**Data supplied:**
↓

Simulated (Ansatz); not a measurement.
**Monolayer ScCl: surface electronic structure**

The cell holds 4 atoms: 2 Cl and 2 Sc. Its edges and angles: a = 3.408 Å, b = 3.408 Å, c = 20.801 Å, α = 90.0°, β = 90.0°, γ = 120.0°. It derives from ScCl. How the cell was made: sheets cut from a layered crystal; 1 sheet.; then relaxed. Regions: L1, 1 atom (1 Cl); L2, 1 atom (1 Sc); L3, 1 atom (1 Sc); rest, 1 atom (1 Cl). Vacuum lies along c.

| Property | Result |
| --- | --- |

↑

When you reach this point, go back and write out each record above exactly.

Simulated (Ansatz); not a measurement.
**Monolayer ScCl: surface electronic structure**

The cell holds 4 atoms: 2 Cl and 2 Sc. Its edges and angles: a = 3.408 Å, b = 3.408 Å, c = 20.801 Å, α = 90.0°, β = 90.0°, γ = 120.0°. It derives from ScCl. How the cell was made: sheets cut from a layered crystal; 1 sheet.; then relaxed. Regions: L1, 1 atom (1 Cl); L2, 1 atom (1 Sc); L3, 1 atom (1 Sc); rest, 1 atom (1 Cl). Vacuum lies along c.

| Property | Result |
| --- | --- |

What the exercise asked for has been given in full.